BEGIN Material supplied

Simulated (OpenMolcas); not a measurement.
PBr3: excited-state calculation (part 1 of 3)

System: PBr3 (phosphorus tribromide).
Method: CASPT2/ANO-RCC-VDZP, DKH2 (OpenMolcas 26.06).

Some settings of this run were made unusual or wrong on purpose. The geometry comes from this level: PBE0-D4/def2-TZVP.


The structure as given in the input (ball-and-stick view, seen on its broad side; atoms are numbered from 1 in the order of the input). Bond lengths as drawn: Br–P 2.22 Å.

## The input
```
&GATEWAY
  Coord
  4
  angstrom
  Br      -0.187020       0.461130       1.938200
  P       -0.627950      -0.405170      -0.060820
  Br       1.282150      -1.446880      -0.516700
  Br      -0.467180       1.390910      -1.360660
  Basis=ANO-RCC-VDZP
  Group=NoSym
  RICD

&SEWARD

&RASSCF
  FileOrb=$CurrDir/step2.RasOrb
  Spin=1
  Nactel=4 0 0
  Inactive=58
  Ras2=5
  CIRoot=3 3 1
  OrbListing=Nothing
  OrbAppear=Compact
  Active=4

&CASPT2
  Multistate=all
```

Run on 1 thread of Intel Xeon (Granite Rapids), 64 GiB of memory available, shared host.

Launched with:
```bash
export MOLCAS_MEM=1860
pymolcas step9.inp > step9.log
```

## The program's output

END Material supplied

Work task: Please, starting with the first line of the material above, write out each line exactly and finish on the line that includes "Some settings of".

Written response:
Simulated (OpenMolcas); not a measurement.
PBr3: excited-state calculation (part 1 of 3)

System: PBr3 (phosphorus tribromide).
Method: CASPT2/ANO-RCC-VDZP, DKH2 (OpenMolcas 26.06).

Some settings of this run were made unusual or wrong on purpose. The geometry comes from this level: PBE0-D4/def2-TZVP.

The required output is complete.